---------- Data extracts ----------

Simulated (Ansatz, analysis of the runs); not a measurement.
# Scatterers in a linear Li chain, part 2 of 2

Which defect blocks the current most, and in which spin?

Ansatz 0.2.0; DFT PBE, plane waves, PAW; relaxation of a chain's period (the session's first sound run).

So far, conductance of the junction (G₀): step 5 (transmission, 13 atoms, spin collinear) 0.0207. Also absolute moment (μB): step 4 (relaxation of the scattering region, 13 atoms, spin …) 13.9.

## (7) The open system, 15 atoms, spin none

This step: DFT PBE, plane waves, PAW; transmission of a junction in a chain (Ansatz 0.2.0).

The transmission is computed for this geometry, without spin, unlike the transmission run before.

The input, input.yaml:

----------

Requirement: Reproduce only the lines above, starting at the line with "# Scatterers in" and ending at the line with "So far, conductance", exactly as written.

Task output:
# Scatterers in a linear Li chain, part 2 of 2

Which defect blocks the current most, and in which spin?

Ansatz 0.2.0; DFT PBE, plane waves, PAW; relaxation of a chain's period (the session's first sound run).

So far, conductance of the junction (G₀): step 5 (transmission, 13 atoms, spin collinear) 0.0207. Also absolute moment (μB): step 4 (relaxation of the scattering region, 13 atoms, spin …) 13.9.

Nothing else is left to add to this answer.